## EXERCISE
Your reply should consist of the listing, copied exactly.

## STORED DATA
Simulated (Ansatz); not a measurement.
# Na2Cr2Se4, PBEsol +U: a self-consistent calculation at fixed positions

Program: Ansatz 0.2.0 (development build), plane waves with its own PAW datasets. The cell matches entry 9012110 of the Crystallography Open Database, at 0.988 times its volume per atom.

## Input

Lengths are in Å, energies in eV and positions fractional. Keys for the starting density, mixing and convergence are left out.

## TASK ANSWER
Simulated (Ansatz); not a measurement.
# Na2Cr2Se4, PBEsol +U: a self-consistent calculation at fixed positions

Program: Ansatz 0.2.0 (development build), plane waves with its own PAW datasets. The cell matches entry 9012110 of the Crystallography Open Database, at 0.988 times its volume per atom.

## Input

Lengths are in Å, energies in eV and positions fractional. Keys for the starting density, mixing and convergence are left out.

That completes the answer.